◆ ◆ ◆ ◆

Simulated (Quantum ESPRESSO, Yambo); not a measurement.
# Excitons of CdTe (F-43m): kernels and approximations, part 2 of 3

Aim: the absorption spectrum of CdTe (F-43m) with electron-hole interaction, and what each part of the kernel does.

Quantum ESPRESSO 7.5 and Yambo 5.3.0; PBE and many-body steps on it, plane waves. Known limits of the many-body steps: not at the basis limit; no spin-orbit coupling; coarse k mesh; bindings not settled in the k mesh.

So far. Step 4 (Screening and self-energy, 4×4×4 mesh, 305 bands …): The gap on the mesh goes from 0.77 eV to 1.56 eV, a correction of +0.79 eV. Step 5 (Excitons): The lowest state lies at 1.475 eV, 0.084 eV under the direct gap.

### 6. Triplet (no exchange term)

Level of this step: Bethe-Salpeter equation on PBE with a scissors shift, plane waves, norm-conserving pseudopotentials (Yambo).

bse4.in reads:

◆ ◆ ◆ ◆

→ **Work task**
Reproduce exactly, and with no other material, the lines between those holding "So far. Step" and "Level of this", inclusive.

→ **Problem solution**
So far. Step 4 (Screening and self-energy, 4×4×4 mesh, 305 bands …): The gap on the mesh goes from 0.77 eV to 1.56 eV, a correction of +0.79 eV. Step 5 (Excitons): The lowest state lies at 1.475 eV, 0.084 eV under the direct gap.

### 6. Triplet (no exchange term)

Level of this step: Bethe-Salpeter equation on PBE with a scissors shift, plane waves, norm-conserving pseudopotentials (Yambo).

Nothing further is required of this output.